**Records supplied**.
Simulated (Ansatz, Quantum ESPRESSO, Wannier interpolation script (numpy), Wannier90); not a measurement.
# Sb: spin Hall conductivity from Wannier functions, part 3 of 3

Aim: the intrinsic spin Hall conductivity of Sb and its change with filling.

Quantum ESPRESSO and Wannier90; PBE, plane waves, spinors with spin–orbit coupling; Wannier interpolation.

**Work order**.
Could you transcribe the records in full, exactly?

**Exercise result**.
Simulated (Ansatz, Quantum ESPRESSO, Wannier interpolation script (numpy), Wannier90); not a measurement.
# Sb: spin Hall conductivity from Wannier functions, part 3 of 3

Aim: the intrinsic spin Hall conductivity of Sb and its change with filling.

Quantum ESPRESSO and Wannier90; PBE, plane waves, spinors with spin–orbit coupling; Wannier interpolation.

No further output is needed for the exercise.